[Records shown — start]

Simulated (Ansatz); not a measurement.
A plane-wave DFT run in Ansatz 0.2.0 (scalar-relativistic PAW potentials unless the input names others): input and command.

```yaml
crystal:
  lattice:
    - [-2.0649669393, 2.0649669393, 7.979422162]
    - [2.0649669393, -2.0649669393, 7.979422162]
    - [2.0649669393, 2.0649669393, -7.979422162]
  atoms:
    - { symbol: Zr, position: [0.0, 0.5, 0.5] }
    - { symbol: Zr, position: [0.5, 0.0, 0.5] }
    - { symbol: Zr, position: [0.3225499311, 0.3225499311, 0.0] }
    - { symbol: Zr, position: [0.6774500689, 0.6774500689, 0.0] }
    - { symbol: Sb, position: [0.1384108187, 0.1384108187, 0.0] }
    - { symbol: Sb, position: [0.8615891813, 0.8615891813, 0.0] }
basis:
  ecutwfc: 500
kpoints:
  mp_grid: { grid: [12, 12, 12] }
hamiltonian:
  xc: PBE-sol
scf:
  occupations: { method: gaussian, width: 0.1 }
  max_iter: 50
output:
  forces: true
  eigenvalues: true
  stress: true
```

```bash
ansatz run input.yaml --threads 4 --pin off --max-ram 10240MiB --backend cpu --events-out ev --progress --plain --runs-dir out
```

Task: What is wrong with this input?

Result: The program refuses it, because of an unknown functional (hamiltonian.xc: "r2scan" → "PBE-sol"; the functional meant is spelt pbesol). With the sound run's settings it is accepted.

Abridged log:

[Records shown — finish]

● Requirement:
Each line of the listing is to be reproduced verbatim.

● Exercise solution:
Simulated (Ansatz); not a measurement.
A plane-wave DFT run in Ansatz 0.2.0 (scalar-relativistic PAW potentials unless the input names others): input and command.

```yaml
crystal:
  lattice:
    - [-2.0649669393, 2.0649669393, 7.979422162]
    - [2.0649669393, -2.0649669393, 7.979422162]
    - [2.0649669393, 2.0649669393, -7.979422162]
  atoms:
    - { symbol: Zr, position: [0.0, 0.5, 0.5] }
    - { symbol: Zr, position: [0.5, 0.0, 0.5] }
    - { symbol: Zr, position: [0.3225499311, 0.3225499311, 0.0] }
    - { symbol: Zr, position: [0.6774500689, 0.6774500689, 0.0] }
    - { symbol: Sb, position: [0.1384108187, 0.1384108187, 0.0] }
    - { symbol: Sb, position: [0.8615891813, 0.8615891813, 0.0] }
basis:
  ecutwfc: 500
kpoints:
  mp_grid: { grid: [12, 12, 12] }
hamiltonian:
  xc: PBE-sol
scf:
  occupations: { method: gaussian, width: 0.1 }
  max_iter: 50
output:
  forces: true
  eigenvalues: true
  stress: true
```

```bash
ansatz run input.yaml --threads 4 --pin off --max-ram 10240MiB --backend cpu --events-out ev --progress --plain --runs-dir out
```

Task: What is wrong with this input?

Result: The program refuses it, because of an unknown functional (hamiltonian.xc: "r2scan" → "PBE-sol"; the functional meant is spelt pbesol). With the sound run's settings it is accepted.

Abridged log:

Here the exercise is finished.